╭─ Data listing

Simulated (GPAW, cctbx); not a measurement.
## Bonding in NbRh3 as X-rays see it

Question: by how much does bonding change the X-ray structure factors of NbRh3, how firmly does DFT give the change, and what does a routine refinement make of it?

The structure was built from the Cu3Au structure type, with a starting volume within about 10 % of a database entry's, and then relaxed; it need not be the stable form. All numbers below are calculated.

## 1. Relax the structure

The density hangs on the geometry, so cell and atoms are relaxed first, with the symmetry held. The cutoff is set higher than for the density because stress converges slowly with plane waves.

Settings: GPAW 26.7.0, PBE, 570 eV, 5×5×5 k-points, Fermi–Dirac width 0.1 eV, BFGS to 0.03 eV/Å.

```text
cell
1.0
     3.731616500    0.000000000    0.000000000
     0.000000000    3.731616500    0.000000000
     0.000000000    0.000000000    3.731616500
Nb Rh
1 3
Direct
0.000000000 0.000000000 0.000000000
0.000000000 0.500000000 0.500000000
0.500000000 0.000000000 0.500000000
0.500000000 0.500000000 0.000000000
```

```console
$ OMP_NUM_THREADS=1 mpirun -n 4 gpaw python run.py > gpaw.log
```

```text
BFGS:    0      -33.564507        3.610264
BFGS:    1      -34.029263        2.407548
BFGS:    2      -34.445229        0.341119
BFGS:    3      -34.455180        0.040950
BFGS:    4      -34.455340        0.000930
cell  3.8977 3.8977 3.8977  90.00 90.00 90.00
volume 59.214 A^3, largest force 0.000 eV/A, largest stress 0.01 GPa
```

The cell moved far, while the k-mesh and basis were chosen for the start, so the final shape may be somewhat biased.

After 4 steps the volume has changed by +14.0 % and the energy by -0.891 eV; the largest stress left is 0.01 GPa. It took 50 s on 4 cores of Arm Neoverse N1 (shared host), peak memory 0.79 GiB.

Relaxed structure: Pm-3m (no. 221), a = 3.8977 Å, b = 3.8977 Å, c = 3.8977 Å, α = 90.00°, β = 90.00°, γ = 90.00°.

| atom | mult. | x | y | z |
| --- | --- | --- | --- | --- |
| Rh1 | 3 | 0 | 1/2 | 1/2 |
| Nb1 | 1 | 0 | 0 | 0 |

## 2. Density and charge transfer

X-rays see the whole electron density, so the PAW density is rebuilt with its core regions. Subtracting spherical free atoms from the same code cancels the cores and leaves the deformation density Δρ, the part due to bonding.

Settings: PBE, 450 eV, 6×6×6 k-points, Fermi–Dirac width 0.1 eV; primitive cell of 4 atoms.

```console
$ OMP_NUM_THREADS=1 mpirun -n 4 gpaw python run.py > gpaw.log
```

╰─

Quote, word for word, every line from the top of the entries through the line that holds "Question: by how".

Result
Simulated (GPAW, cctbx); not a measurement.
## Bonding in NbRh3 as X-rays see it

Question: by how much does bonding change the X-ray structure factors of NbRh3, how firmly does DFT give the change, and what does a routine refinement make of it?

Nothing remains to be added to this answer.